========
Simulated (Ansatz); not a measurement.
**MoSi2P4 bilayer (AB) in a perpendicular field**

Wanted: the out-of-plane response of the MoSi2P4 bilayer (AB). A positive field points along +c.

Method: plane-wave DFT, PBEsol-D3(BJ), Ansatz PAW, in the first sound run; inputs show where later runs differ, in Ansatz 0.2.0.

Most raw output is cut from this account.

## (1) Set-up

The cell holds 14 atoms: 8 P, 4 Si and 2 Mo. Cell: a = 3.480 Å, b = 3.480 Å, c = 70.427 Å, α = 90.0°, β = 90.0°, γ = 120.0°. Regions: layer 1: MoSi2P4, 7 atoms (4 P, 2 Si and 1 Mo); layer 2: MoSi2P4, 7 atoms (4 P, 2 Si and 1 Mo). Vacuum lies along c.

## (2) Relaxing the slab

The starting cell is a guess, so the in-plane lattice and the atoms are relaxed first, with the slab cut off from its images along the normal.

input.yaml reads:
========

## Assigned task:
All of the entries above should be written out verbatim.

## Task answer:
Simulated (Ansatz); not a measurement.
**MoSi2P4 bilayer (AB) in a perpendicular field**

Wanted: the out-of-plane response of the MoSi2P4 bilayer (AB). A positive field points along +c.

Method: plane-wave DFT, PBEsol-D3(BJ), Ansatz PAW, in the first sound run; inputs show where later runs differ, in Ansatz 0.2.0.

Most raw output is cut from this account.

## (1) Set-up

The cell holds 14 atoms: 8 P, 4 Si and 2 Mo. Cell: a = 3.480 Å, b = 3.480 Å, c = 70.427 Å, α = 90.0°, β = 90.0°, γ = 120.0°. Regions: layer 1: MoSi2P4, 7 atoms (4 P, 2 Si and 1 Mo); layer 2: MoSi2P4, 7 atoms (4 P, 2 Si and 1 Mo). Vacuum lies along c.

## (2) Relaxing the slab

The starting cell is a guess, so the in-plane lattice and the atoms are relaxed first, with the slab cut off from its images along the normal.

input.yaml reads:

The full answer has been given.